- _Required action_: What is needed is a verbatim copy of each record below.

Data extract Block Start
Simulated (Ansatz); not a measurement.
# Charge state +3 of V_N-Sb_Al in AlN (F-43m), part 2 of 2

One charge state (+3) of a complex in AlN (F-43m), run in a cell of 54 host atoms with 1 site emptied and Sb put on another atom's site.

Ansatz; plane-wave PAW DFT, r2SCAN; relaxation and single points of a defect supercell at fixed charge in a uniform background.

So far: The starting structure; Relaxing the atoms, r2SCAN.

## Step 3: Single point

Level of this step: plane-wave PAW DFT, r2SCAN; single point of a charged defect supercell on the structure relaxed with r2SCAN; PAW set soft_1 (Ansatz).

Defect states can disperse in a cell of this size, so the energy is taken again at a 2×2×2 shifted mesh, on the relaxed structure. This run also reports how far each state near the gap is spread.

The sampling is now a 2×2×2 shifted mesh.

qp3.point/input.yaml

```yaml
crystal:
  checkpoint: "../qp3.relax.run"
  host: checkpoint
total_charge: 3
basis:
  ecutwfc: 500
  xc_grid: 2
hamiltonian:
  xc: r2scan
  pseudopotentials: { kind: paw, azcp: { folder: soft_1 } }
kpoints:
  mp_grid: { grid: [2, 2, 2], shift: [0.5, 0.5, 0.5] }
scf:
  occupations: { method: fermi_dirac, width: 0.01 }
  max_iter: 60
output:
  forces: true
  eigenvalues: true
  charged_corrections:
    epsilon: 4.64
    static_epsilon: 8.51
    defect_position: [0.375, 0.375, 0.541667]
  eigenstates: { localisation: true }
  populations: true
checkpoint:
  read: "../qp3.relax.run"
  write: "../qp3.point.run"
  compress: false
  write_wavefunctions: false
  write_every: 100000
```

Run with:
Data extract Block End

- _Answer section_:
Simulated (Ansatz); not a measurement.
# Charge state +3 of V_N-Sb_Al in AlN (F-43m), part 2 of 2

One charge state (+3) of a complex in AlN (F-43m), run in a cell of 54 host atoms with 1 site emptied and Sb put on another atom's site.

Ansatz; plane-wave PAW DFT, r2SCAN; relaxation and single points of a defect supercell at fixed charge in a uniform background.

So far: The starting structure; Relaxing the atoms, r2SCAN.

## Step 3: Single point

Level of this step: plane-wave PAW DFT, r2SCAN; single point of a charged defect supercell on the structure relaxed with r2SCAN; PAW set soft_1 (Ansatz).

Defect states can disperse in a cell of this size, so the energy is taken again at a 2×2×2 shifted mesh, on the relaxed structure. This run also reports how far each state near the gap is spread.

The sampling is now a 2×2×2 shifted mesh.

qp3.point/input.yaml

```yaml
crystal:
  checkpoint: "../qp3.relax.run"
  host: checkpoint
total_charge: 3
basis:
  ecutwfc: 500
  xc_grid: 2
hamiltonian:
  xc: r2scan
  pseudopotentials: { kind: paw, azcp: { folder: soft_1 } }
kpoints:
  mp_grid: { grid: [2, 2, 2], shift: [0.5, 0.5, 0.5] }
scf:
  occupations: { method: fermi_dirac, width: 0.01 }
  max_iter: 60
output:
  forces: true
  eigenvalues: true
  charged_corrections:
    epsilon: 4.64
    static_epsilon: 8.51
    defect_position: [0.375, 0.375, 0.541667]
  eigenstates: { localisation: true }
  populations: true
checkpoint:
  read: "../qp3.relax.run"
  write: "../qp3.point.run"
  compress: false
  write_wavefunctions: false
  write_every: 100000
```

Run with:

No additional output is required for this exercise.